In the entries below, find the line containing "Theory: GFN2-xTB geometry" and the line containing "the end point?". Copy those two lines and everything between them exactly, and only that.

------------

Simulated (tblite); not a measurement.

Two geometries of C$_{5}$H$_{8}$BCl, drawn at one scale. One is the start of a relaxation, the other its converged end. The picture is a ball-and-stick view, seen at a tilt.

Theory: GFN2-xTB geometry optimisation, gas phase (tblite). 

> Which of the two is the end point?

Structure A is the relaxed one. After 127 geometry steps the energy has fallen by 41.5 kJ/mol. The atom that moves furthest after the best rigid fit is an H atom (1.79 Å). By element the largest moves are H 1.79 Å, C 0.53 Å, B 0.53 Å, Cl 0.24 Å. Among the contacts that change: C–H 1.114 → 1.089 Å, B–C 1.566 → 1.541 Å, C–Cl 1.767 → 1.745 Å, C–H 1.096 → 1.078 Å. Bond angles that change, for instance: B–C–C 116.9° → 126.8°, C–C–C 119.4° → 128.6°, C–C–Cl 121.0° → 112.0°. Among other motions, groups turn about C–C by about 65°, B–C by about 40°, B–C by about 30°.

------------

# Answer area
Theory: GFN2-xTB geometry optimisation, gas phase (tblite). 

> Which of the two is the end point?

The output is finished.